• WORK ITEM: Use the entries below and reproduce exactly the lines from the one containing "Equilibrium calculation in" down to the one containing "Answer: Gibbsite +5.19;", both of them included.

^^^^^^^^^^^^^^^^

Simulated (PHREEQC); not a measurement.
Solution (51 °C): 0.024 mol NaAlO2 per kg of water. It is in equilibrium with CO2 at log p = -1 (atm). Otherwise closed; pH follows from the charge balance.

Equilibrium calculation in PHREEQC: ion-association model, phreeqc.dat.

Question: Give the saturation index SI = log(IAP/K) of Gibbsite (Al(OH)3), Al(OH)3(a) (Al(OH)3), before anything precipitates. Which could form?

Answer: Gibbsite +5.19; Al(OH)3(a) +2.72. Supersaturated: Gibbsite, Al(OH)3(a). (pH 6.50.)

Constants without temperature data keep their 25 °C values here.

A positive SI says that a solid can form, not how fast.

^^^^^^^^^^^^^^^^

• RESPONSE AREA:
Equilibrium calculation in PHREEQC: ion-association model, phreeqc.dat.

Question: Give the saturation index SI = log(IAP/K) of Gibbsite (Al(OH)3), Al(OH)3(a) (Al(OH)3), before anything precipitates. Which could form?

Answer: Gibbsite +5.19; Al(OH)3(a) +2.72. Supersaturated: Gibbsite, Al(OH)3(a). (pH 6.50.)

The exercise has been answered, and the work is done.